● **ASSIGNMENT**
Once the line containing "Changes are worked" has been printed, stop; print every line before it exactly, starting at the top of the material below.

● **RECORD EXCERPTS**
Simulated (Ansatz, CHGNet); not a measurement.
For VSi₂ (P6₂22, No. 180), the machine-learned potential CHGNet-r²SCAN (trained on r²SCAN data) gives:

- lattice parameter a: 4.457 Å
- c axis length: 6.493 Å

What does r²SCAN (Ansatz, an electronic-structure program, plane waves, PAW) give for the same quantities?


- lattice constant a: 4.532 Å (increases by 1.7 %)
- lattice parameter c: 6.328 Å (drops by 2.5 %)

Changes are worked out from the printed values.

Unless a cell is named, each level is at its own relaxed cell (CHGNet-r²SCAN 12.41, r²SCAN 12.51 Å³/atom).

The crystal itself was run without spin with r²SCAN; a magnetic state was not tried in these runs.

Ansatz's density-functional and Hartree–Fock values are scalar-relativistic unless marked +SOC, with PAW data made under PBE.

● **WRITTEN REPLY**
Simulated (Ansatz, CHGNet); not a measurement.
For VSi₂ (P6₂22, No. 180), the machine-learned potential CHGNet-r²SCAN (trained on r²SCAN data) gives:

- lattice parameter a: 4.457 Å
- c axis length: 6.493 Å

What does r²SCAN (Ansatz, an electronic-structure program, plane waves, PAW) give for the same quantities?


- lattice constant a: 4.532 Å (increases by 1.7 %)
- lattice parameter c: 6.328 Å (drops by 2.5 %)

Changes are worked out from the printed values.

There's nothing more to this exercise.